DATASET ENTRIES:
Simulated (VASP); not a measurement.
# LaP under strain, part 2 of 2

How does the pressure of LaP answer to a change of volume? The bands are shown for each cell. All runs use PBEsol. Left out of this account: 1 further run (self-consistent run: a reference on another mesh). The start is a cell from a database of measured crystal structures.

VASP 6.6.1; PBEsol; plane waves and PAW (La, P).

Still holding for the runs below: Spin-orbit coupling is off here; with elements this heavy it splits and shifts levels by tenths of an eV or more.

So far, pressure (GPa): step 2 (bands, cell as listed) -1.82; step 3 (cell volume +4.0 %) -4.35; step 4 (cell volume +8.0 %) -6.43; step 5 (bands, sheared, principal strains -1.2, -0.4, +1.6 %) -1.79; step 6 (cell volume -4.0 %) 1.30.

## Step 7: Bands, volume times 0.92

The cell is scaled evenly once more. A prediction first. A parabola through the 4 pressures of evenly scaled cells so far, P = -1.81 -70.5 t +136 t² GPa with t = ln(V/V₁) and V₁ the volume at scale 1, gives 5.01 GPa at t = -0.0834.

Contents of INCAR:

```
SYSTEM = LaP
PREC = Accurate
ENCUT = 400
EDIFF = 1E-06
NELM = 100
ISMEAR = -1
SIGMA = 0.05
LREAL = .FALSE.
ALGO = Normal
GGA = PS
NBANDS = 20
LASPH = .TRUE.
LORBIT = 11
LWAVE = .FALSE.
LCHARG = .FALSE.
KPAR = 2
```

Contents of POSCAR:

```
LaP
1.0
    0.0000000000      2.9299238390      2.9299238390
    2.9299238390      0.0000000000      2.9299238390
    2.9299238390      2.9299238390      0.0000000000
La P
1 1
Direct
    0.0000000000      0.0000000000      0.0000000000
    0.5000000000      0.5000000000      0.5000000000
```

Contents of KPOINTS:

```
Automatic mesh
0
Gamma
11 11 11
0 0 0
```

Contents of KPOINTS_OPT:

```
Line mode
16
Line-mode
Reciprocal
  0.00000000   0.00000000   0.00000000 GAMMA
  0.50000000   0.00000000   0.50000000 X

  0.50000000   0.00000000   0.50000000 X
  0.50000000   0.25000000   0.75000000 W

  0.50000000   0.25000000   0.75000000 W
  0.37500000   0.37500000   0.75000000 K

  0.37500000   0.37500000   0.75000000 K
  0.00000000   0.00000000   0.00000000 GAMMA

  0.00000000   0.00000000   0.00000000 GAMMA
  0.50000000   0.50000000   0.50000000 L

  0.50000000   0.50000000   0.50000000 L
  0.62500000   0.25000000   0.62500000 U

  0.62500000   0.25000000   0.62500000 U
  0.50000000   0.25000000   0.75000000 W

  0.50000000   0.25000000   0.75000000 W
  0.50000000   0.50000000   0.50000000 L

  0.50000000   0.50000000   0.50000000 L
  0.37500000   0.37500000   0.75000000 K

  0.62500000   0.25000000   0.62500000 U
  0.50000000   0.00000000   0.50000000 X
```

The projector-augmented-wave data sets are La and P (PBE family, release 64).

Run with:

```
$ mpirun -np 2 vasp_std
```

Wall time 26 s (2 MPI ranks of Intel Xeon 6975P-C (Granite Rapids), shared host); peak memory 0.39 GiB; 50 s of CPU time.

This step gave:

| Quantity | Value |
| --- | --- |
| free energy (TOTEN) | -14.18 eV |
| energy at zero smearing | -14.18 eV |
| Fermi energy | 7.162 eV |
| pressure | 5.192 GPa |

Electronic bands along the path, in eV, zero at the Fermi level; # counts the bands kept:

WORK TASK: Please give again the lines above between the line holding "# LaP under strain, part 2 of 2" and the line holding "## Step 7: Bands, volume times 0.92", inclusive, exactly as they are and with nothing added.

EXPECTED ANSWER:
# LaP under strain, part 2 of 2

How does the pressure of LaP answer to a change of volume? The bands are shown for each cell. All runs use PBEsol. Left out of this account: 1 further run (self-consistent run: a reference on another mesh). The start is a cell from a database of measured crystal structures.

VASP 6.6.1; PBEsol; plane waves and PAW (La, P).

Still holding for the runs below: Spin-orbit coupling is off here; with elements this heavy it splits and shifts levels by tenths of an eV or more.

So far, pressure (GPa): step 2 (bands, cell as listed) -1.82; step 3 (cell volume +4.0 %) -4.35; step 4 (cell volume +8.0 %) -6.43; step 5 (bands, sheared, principal strains -1.2, -0.4, +1.6 %) -1.79; step 6 (cell volume -4.0 %) 1.30.

## Step 7: Bands, volume times 0.92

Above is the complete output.